▶ **Supplied records**:
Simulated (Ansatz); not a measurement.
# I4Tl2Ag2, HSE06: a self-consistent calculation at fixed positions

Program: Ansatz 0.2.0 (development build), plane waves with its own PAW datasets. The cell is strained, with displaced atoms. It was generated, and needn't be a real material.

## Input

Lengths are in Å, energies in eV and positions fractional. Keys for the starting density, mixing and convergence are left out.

▶ **Task item**: Print, exactly as written, the first line of the records above and each line after it until the line with "Program: Ansatz 0.2.0", which is printed too.

▶ **Task result**:
Simulated (Ansatz); not a measurement.
# I4Tl2Ag2, HSE06: a self-consistent calculation at fixed positions

Program: Ansatz 0.2.0 (development build), plane waves with its own PAW datasets. The cell is strained, with displaced atoms. It was generated, and needn't be a real material.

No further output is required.